» **BRIEF**
Write out again, exactly, the lines below starting at the one with "History of a geometry optimisation." and ending at the one with "By which step".

» **DATASET ENTRIES**
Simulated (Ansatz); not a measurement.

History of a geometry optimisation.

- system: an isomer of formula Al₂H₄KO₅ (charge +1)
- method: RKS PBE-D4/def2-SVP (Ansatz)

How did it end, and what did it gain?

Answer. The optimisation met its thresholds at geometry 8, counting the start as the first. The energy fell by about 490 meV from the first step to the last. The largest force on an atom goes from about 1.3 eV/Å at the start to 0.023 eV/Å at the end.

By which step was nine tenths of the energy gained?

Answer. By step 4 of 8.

» **RESPONSE BOX**
History of a geometry optimisation.

- system: an isomer of formula Al₂H₄KO₅ (charge +1)
- method: RKS PBE-D4/def2-SVP (Ansatz)

How did it end, and what did it gain?

Answer. The optimisation met its thresholds at geometry 8, counting the start as the first. The energy fell by about 490 meV from the first step to the last. The largest force on an atom goes from about 1.3 eV/Å at the start to 0.023 eV/Å at the end.

By which step was nine tenths of the energy gained?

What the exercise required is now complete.